» **EXERCISE**
Restate the listing exactly.

******

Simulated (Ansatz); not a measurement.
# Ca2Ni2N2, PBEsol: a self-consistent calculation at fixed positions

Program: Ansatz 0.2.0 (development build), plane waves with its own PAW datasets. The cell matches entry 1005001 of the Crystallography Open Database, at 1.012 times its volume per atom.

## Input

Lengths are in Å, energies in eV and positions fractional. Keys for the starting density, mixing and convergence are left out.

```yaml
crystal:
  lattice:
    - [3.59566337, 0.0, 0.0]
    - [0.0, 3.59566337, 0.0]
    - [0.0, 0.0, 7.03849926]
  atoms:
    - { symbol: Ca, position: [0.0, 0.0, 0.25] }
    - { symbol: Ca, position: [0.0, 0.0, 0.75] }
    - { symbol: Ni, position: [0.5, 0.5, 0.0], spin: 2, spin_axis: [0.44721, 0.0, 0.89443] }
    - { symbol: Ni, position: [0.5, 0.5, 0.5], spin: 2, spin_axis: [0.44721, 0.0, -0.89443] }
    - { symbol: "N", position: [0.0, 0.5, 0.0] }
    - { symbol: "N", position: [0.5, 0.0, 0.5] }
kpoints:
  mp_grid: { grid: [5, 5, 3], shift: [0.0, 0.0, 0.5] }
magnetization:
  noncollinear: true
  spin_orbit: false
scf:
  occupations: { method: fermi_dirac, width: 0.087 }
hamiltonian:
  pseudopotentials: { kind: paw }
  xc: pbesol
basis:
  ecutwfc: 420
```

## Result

******

» **TASK RESULT**
Simulated (Ansatz); not a measurement.
# Ca2Ni2N2, PBEsol: a self-consistent calculation at fixed positions

Program: Ansatz 0.2.0 (development build), plane waves with its own PAW datasets. The cell matches entry 1005001 of the Crystallography Open Database, at 1.012 times its volume per atom.

## Input

Lengths are in Å, energies in eV and positions fractional. Keys for the starting density, mixing and convergence are left out.

```yaml
crystal:
  lattice:
    - [3.59566337, 0.0, 0.0]
    - [0.0, 3.59566337, 0.0]
    - [0.0, 0.0, 7.03849926]
  atoms:
    - { symbol: Ca, position: [0.0, 0.0, 0.25] }
    - { symbol: Ca, position: [0.0, 0.0, 0.75] }
    - { symbol: Ni, position: [0.5, 0.5, 0.0], spin: 2, spin_axis: [0.44721, 0.0, 0.89443] }
    - { symbol: Ni, position: [0.5, 0.5, 0.5], spin: 2, spin_axis: [0.44721, 0.0, -0.89443] }
    - { symbol: "N", position: [0.0, 0.5, 0.0] }
    - { symbol: "N", position: [0.5, 0.0, 0.5] }
kpoints:
  mp_grid: { grid: [5, 5, 3], shift: [0.0, 0.0, 0.5] }
magnetization:
  noncollinear: true
  spin_orbit: false
scf:
  occupations: { method: fermi_dirac, width: 0.087 }
hamiltonian:
  pseudopotentials: { kind: paw }
  xc: pbesol
basis:
  ecutwfc: 420
```

## Result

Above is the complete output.